Work item
Lines to return, exactly: from the line with "# A Si vacancy" to the line with "A calculation with" in the entries below, both included.

--------------------
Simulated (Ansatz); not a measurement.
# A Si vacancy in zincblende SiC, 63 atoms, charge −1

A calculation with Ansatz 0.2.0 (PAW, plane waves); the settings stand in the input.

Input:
--------------------

Exercise answer
# A Si vacancy in zincblende SiC, 63 atoms, charge −1

A calculation with Ansatz 0.2.0 (PAW, plane waves); the settings stand in the input.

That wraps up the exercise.